## [Required action]
Write each entry out again exactly as it was given.

## [Excerpted data]
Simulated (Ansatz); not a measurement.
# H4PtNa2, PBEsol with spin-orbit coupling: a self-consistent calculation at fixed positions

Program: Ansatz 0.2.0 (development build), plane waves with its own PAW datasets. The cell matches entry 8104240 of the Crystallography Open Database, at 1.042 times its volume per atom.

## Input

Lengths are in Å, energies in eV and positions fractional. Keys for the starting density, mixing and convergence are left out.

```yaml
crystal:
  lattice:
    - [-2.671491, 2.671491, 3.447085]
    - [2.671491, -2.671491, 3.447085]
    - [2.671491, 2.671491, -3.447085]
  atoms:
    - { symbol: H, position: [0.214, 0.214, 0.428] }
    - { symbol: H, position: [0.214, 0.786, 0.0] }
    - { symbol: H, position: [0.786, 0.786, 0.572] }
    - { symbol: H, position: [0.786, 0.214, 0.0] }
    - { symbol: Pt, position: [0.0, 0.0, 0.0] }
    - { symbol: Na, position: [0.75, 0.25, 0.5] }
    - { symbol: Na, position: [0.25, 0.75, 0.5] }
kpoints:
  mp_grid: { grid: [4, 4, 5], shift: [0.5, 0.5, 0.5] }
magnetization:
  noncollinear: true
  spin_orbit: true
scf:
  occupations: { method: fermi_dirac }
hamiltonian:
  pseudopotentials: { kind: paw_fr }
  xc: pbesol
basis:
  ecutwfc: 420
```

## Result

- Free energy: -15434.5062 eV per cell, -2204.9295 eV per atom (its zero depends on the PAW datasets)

## [Exercise response]
Simulated (Ansatz); not a measurement.
# H4PtNa2, PBEsol with spin-orbit coupling: a self-consistent calculation at fixed positions

Program: Ansatz 0.2.0 (development build), plane waves with its own PAW datasets. The cell matches entry 8104240 of the Crystallography Open Database, at 1.042 times its volume per atom.

## Input

Lengths are in Å, energies in eV and positions fractional. Keys for the starting density, mixing and convergence are left out.

```yaml
crystal:
  lattice:
    - [-2.671491, 2.671491, 3.447085]
    - [2.671491, -2.671491, 3.447085]
    - [2.671491, 2.671491, -3.447085]
  atoms:
    - { symbol: H, position: [0.214, 0.214, 0.428] }
    - { symbol: H, position: [0.214, 0.786, 0.0] }
    - { symbol: H, position: [0.786, 0.786, 0.572] }
    - { symbol: H, position: [0.786, 0.214, 0.0] }
    - { symbol: Pt, position: [0.0, 0.0, 0.0] }
    - { symbol: Na, position: [0.75, 0.25, 0.5] }
    - { symbol: Na, position: [0.25, 0.75, 0.5] }
kpoints:
  mp_grid: { grid: [4, 4, 5], shift: [0.5, 0.5, 0.5] }
magnetization:
  noncollinear: true
  spin_orbit: true
scf:
  occupations: { method: fermi_dirac }
hamiltonian:
  pseudopotentials: { kind: paw_fr }
  xc: pbesol
basis:
  ecutwfc: 420
```

## Result

- Free energy: -15434.5062 eV per cell, -2204.9295 eV per atom (its zero depends on the PAW datasets)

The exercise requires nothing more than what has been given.